# Exercise data
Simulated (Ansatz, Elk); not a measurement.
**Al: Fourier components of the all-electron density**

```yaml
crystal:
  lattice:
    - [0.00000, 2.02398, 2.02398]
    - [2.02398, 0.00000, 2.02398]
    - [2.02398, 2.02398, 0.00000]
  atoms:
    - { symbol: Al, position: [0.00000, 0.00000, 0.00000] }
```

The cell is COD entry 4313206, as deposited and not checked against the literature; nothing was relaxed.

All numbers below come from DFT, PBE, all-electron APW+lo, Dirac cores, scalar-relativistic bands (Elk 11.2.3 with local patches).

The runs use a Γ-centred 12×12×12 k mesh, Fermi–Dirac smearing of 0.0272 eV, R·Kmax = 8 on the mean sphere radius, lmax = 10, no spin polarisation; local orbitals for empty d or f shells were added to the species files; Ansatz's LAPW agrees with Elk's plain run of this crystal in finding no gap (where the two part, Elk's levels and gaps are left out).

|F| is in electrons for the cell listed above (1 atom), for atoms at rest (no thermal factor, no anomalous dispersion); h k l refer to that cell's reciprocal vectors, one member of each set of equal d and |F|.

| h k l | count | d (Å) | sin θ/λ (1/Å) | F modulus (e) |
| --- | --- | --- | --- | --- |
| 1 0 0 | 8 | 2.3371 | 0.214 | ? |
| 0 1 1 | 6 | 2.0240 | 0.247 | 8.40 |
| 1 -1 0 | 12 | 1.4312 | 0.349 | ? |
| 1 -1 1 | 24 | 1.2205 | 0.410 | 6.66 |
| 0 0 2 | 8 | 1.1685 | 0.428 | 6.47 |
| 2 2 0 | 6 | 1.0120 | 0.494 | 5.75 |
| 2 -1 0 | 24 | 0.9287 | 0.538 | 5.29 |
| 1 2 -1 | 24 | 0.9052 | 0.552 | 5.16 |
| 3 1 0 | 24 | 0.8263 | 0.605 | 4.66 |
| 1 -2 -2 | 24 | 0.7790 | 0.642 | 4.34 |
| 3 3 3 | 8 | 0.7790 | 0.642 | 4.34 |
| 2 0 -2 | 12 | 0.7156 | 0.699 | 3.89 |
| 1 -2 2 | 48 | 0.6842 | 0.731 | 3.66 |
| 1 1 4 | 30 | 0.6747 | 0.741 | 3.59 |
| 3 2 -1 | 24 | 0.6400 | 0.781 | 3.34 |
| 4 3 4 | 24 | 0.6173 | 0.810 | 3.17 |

# Assigned task
Could you write out exactly the lines above, starting at the first one and ending with the line that has "0.781 | 3.34 |"?

# Written response
Simulated (Ansatz, Elk); not a measurement.
**Al: Fourier components of the all-electron density**

```yaml
crystal:
  lattice:
    - [0.00000, 2.02398, 2.02398]
    - [2.02398, 0.00000, 2.02398]
    - [2.02398, 2.02398, 0.00000]
  atoms:
    - { symbol: Al, position: [0.00000, 0.00000, 0.00000] }
```

The cell is COD entry 4313206, as deposited and not checked against the literature; nothing was relaxed.

All numbers below come from DFT, PBE, all-electron APW+lo, Dirac cores, scalar-relativistic bands (Elk 11.2.3 with local patches).

The runs use a Γ-centred 12×12×12 k mesh, Fermi–Dirac smearing of 0.0272 eV, R·Kmax = 8 on the mean sphere radius, lmax = 10, no spin polarisation; local orbitals for empty d or f shells were added to the species files; Ansatz's LAPW agrees with Elk's plain run of this crystal in finding no gap (where the two part, Elk's levels and gaps are left out).

|F| is in electrons for the cell listed above (1 atom), for atoms at rest (no thermal factor, no anomalous dispersion); h k l refer to that cell's reciprocal vectors, one member of each set of equal d and |F|.

| h k l | count | d (Å) | sin θ/λ (1/Å) | F modulus (e) |
| --- | --- | --- | --- | --- |
| 1 0 0 | 8 | 2.3371 | 0.214 | ? |
| 0 1 1 | 6 | 2.0240 | 0.247 | 8.40 |
| 1 -1 0 | 12 | 1.4312 | 0.349 | ? |
| 1 -1 1 | 24 | 1.2205 | 0.410 | 6.66 |
| 0 0 2 | 8 | 1.1685 | 0.428 | 6.47 |
| 2 2 0 | 6 | 1.0120 | 0.494 | 5.75 |
| 2 -1 0 | 24 | 0.9287 | 0.538 | 5.29 |
| 1 2 -1 | 24 | 0.9052 | 0.552 | 5.16 |
| 3 1 0 | 24 | 0.8263 | 0.605 | 4.66 |
| 1 -2 -2 | 24 | 0.7790 | 0.642 | 4.34 |
| 3 3 3 | 8 | 0.7790 | 0.642 | 4.34 |
| 2 0 -2 | 12 | 0.7156 | 0.699 | 3.89 |
| 1 -2 2 | 48 | 0.6842 | 0.731 | 3.66 |
| 1 1 4 | 30 | 0.6747 | 0.741 | 3.59 |
| 3 2 -1 | 24 | 0.6400 | 0.781 | 3.34 |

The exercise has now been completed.